Data provided:
· · · · ·

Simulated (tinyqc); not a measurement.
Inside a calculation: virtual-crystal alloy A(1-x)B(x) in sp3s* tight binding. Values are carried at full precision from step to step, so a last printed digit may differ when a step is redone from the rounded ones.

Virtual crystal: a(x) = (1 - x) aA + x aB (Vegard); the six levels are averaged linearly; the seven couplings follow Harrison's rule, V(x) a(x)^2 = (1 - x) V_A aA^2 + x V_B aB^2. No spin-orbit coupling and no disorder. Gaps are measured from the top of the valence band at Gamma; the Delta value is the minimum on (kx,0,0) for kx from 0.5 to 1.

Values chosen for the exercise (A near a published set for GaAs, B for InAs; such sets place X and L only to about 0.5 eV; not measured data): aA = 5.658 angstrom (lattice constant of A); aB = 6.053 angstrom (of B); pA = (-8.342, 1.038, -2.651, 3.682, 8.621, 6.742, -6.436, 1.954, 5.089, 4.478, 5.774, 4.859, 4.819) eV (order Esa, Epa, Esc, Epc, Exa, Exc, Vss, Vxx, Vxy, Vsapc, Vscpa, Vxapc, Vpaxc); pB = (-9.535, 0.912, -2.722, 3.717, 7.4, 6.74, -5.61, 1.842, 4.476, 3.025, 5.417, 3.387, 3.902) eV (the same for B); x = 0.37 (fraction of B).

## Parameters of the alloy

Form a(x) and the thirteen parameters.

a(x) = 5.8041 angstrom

· · · · ·

Action item:
Starting at the first line of the records above, please copy each line exactly until you reach the line containing "Form a(x) and the thirteen parameters.". Include that line and stop there.

Written answer:
Simulated (tinyqc); not a measurement.
Inside a calculation: virtual-crystal alloy A(1-x)B(x) in sp3s* tight binding. Values are carried at full precision from step to step, so a last printed digit may differ when a step is redone from the rounded ones.

Virtual crystal: a(x) = (1 - x) aA + x aB (Vegard); the six levels are averaged linearly; the seven couplings follow Harrison's rule, V(x) a(x)^2 = (1 - x) V_A aA^2 + x V_B aB^2. No spin-orbit coupling and no disorder. Gaps are measured from the top of the valence band at Gamma; the Delta value is the minimum on (kx,0,0) for kx from 0.5 to 1.

Values chosen for the exercise (A near a published set for GaAs, B for InAs; such sets place X and L only to about 0.5 eV; not measured data): aA = 5.658 angstrom (lattice constant of A); aB = 6.053 angstrom (of B); pA = (-8.342, 1.038, -2.651, 3.682, 8.621, 6.742, -6.436, 1.954, 5.089, 4.478, 5.774, 4.859, 4.819) eV (order Esa, Epa, Esc, Epc, Exa, Exc, Vss, Vxx, Vxy, Vsapc, Vscpa, Vxapc, Vpaxc); pB = (-9.535, 0.912, -2.722, 3.717, 7.4, 6.74, -5.61, 1.842, 4.476, 3.025, 5.417, 3.387, 3.902) eV (the same for B); x = 0.37 (fraction of B).

## Parameters of the alloy

Form a(x) and the thirteen parameters.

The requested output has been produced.